WORK ITEM:
Lines outside the range are not wanted. Give again exactly the lines between the line holding "The run: geometry" and the line holding "It belongs to", inclusive, from the listing below.

GIVEN RECORDS:
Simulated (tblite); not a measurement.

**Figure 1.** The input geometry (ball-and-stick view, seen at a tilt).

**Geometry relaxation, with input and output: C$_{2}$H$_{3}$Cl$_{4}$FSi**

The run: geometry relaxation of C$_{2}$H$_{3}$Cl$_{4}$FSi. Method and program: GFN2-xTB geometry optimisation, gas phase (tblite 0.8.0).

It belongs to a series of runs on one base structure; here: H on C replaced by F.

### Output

REPLY:
The run: geometry relaxation of C$_{2}$H$_{3}$Cl$_{4}$FSi. Method and program: GFN2-xTB geometry optimisation, gas phase (tblite 0.8.0).

It belongs to a series of runs on one base structure; here: H on C replaced by F.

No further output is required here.